== RAW DATA ==
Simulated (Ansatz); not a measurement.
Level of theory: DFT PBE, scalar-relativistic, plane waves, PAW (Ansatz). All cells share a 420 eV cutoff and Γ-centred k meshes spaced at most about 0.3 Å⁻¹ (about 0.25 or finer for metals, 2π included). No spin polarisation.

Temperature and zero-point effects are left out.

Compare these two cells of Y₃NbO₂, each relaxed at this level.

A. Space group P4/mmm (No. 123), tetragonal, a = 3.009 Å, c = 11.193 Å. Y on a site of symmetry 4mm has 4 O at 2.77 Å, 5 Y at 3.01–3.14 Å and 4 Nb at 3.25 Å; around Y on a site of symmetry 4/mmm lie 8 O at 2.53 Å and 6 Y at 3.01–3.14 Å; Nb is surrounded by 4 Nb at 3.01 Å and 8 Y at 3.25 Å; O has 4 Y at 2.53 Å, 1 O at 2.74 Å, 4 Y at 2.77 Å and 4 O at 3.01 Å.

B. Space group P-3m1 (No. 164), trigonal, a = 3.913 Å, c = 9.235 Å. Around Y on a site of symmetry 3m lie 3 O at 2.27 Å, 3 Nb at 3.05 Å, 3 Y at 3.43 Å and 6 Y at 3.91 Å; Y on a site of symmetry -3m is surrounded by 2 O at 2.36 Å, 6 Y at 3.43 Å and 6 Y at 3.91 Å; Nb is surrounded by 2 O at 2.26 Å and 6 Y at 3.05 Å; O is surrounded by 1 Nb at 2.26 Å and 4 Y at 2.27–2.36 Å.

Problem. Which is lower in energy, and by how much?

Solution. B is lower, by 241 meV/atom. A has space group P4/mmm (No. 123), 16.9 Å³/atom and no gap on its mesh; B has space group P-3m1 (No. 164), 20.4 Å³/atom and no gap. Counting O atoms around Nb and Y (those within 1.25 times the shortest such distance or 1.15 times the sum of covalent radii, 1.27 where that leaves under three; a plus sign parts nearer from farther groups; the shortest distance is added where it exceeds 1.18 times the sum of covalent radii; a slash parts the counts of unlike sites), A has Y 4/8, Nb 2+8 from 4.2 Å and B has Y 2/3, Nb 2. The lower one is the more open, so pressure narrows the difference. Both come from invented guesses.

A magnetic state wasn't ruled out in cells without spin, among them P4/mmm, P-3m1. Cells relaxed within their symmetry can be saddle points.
===

BRIEF:
Please write out, exactly as they appear above, only the lines in the stretch from the line with "Compare these two" through the line with "Problem. Which is".

EXERCISE SOLUTION:
Compare these two cells of Y₃NbO₂, each relaxed at this level.

A. Space group P4/mmm (No. 123), tetragonal, a = 3.009 Å, c = 11.193 Å. Y on a site of symmetry 4mm has 4 O at 2.77 Å, 5 Y at 3.01–3.14 Å and 4 Nb at 3.25 Å; around Y on a site of symmetry 4/mmm lie 8 O at 2.53 Å and 6 Y at 3.01–3.14 Å; Nb is surrounded by 4 Nb at 3.01 Å and 8 Y at 3.25 Å; O has 4 Y at 2.53 Å, 1 O at 2.74 Å, 4 Y at 2.77 Å and 4 O at 3.01 Å.

B. Space group P-3m1 (No. 164), trigonal, a = 3.913 Å, c = 9.235 Å. Around Y on a site of symmetry 3m lie 3 O at 2.27 Å, 3 Nb at 3.05 Å, 3 Y at 3.43 Å and 6 Y at 3.91 Å; Y on a site of symmetry -3m is surrounded by 2 O at 2.36 Å, 6 Y at 3.43 Å and 6 Y at 3.91 Å; Nb is surrounded by 2 O at 2.26 Å and 6 Y at 3.05 Å; O is surrounded by 1 Nb at 2.26 Å and 4 Y at 2.27–2.36 Å.

Problem. Which is lower in energy, and by how much?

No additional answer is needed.